**Work request**
Your output should be the complete listing, repeated exactly.

★ ★ ★

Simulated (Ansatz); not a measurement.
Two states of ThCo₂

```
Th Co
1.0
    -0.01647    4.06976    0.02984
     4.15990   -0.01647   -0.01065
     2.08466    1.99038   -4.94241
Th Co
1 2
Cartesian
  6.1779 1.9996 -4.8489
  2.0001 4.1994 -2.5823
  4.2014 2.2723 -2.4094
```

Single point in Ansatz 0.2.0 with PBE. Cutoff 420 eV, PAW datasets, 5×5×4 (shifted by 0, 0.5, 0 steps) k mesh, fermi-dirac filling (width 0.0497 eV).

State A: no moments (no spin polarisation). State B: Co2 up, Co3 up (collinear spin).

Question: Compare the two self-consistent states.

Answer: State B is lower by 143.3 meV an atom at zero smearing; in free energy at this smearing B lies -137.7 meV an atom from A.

★ ★ ★

**Response box**
Simulated (Ansatz); not a measurement.
Two states of ThCo₂

```
Th Co
1.0
    -0.01647    4.06976    0.02984
     4.15990   -0.01647   -0.01065
     2.08466    1.99038   -4.94241
Th Co
1 2
Cartesian
  6.1779 1.9996 -4.8489
  2.0001 4.1994 -2.5823
  4.2014 2.2723 -2.4094
```

Single point in Ansatz 0.2.0 with PBE. Cutoff 420 eV, PAW datasets, 5×5×4 (shifted by 0, 0.5, 0 steps) k mesh, fermi-dirac filling (width 0.0497 eV).

State A: no moments (no spin polarisation). State B: Co2 up, Co3 up (collinear spin).

Question: Compare the two self-consistent states.

Answer: State B is lower by 143.3 meV an atom at zero smearing; in free energy at this smearing B lies -137.7 meV an atom from A.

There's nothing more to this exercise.